─── STUDY MATERIAL ───
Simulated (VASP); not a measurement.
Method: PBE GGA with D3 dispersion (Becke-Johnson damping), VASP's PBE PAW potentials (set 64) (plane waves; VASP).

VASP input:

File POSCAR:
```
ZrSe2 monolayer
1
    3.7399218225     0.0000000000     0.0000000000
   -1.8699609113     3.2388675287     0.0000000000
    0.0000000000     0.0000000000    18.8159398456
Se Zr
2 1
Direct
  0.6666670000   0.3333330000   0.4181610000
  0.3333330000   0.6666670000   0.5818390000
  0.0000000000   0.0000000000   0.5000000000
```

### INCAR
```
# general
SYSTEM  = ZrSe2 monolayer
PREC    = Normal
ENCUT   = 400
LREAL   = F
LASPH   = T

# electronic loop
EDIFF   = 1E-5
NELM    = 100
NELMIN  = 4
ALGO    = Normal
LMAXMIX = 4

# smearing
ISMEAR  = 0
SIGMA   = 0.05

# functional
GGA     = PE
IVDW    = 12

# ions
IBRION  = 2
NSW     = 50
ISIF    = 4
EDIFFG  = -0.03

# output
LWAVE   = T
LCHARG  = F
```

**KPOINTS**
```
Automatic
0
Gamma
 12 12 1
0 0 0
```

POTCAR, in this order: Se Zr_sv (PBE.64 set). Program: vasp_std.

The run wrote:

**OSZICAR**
───

Each entry given above is to be duplicated exactly.

* EXERCISE RESULT *
Simulated (VASP); not a measurement.
Method: PBE GGA with D3 dispersion (Becke-Johnson damping), VASP's PBE PAW potentials (set 64) (plane waves; VASP).

VASP input:

File POSCAR:
```
ZrSe2 monolayer
1
    3.7399218225     0.0000000000     0.0000000000
   -1.8699609113     3.2388675287     0.0000000000
    0.0000000000     0.0000000000    18.8159398456
Se Zr
2 1
Direct
  0.6666670000   0.3333330000   0.4181610000
  0.3333330000   0.6666670000   0.5818390000
  0.0000000000   0.0000000000   0.5000000000
```

### INCAR
```
# general
SYSTEM  = ZrSe2 monolayer
PREC    = Normal
ENCUT   = 400
LREAL   = F
LASPH   = T

# electronic loop
EDIFF   = 1E-5
NELM    = 100
NELMIN  = 4
ALGO    = Normal
LMAXMIX = 4

# smearing
ISMEAR  = 0
SIGMA   = 0.05

# functional
GGA     = PE
IVDW    = 12

# ions
IBRION  = 2
NSW     = 50
ISIF    = 4
EDIFFG  = -0.03

# output
LWAVE   = T
LCHARG  = F
```

**KPOINTS**
```
Automatic
0
Gamma
 12 12 1
0 0 0
```

POTCAR, in this order: Se Zr_sv (PBE.64 set). Program: vasp_std.

The run wrote:

**OSZICAR**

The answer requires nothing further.